→ REQUIRED ACTION:
Transcribe the following entries word for word. End with the line where "The data file" appears.

→ ENTRIES SHOWN:
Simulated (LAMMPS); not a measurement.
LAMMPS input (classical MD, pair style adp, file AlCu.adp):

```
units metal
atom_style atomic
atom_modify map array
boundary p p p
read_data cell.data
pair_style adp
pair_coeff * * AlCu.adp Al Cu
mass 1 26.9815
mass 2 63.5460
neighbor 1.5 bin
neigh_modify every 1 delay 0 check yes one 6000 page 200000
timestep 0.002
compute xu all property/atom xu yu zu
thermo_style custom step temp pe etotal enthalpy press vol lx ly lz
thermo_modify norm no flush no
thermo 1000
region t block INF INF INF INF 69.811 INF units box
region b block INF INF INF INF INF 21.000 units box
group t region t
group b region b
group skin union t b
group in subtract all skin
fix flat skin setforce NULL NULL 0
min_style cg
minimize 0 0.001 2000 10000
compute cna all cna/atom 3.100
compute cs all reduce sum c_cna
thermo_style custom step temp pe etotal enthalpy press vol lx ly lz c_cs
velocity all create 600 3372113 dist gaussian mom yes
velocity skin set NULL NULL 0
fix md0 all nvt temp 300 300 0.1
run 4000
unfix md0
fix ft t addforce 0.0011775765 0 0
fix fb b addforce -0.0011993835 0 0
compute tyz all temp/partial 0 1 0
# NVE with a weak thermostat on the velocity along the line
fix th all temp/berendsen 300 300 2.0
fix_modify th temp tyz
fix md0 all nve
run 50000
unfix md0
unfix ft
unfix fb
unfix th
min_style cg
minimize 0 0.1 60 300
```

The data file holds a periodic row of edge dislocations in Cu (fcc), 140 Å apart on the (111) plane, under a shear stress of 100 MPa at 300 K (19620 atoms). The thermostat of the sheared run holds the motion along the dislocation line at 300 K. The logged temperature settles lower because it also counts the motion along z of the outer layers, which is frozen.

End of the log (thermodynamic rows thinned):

→ PROBLEM SOLUTION:
Simulated (LAMMPS); not a measurement.
LAMMPS input (classical MD, pair style adp, file AlCu.adp):

```
units metal
atom_style atomic
atom_modify map array
boundary p p p
read_data cell.data
pair_style adp
pair_coeff * * AlCu.adp Al Cu
mass 1 26.9815
mass 2 63.5460
neighbor 1.5 bin
neigh_modify every 1 delay 0 check yes one 6000 page 200000
timestep 0.002
compute xu all property/atom xu yu zu
thermo_style custom step temp pe etotal enthalpy press vol lx ly lz
thermo_modify norm no flush no
thermo 1000
region t block INF INF INF INF 69.811 INF units box
region b block INF INF INF INF INF 21.000 units box
group t region t
group b region b
group skin union t b
group in subtract all skin
fix flat skin setforce NULL NULL 0
min_style cg
minimize 0 0.001 2000 10000
compute cna all cna/atom 3.100
compute cs all reduce sum c_cna
thermo_style custom step temp pe etotal enthalpy press vol lx ly lz c_cs
velocity all create 600 3372113 dist gaussian mom yes
velocity skin set NULL NULL 0
fix md0 all nvt temp 300 300 0.1
run 4000
unfix md0
fix ft t addforce 0.0011775765 0 0
fix fb b addforce -0.0011993835 0 0
compute tyz all temp/partial 0 1 0
# NVE with a weak thermostat on the velocity along the line
fix th all temp/berendsen 300 300 2.0
fix_modify th temp tyz
fix md0 all nve
run 50000
unfix md0
unfix ft
unfix fb
unfix th
min_style cg
minimize 0 0.1 60 300
```

The data file holds a periodic row of edge dislocations in Cu (fcc), 140 Å apart on the (111) plane, under a shear stress of 100 MPa at 300 K (19620 atoms). The thermostat of the sheared run holds the motion along the dislocation line at 300 K. The logged temperature settles lower because it also counts the motion along z of the outer layers, which is frozen.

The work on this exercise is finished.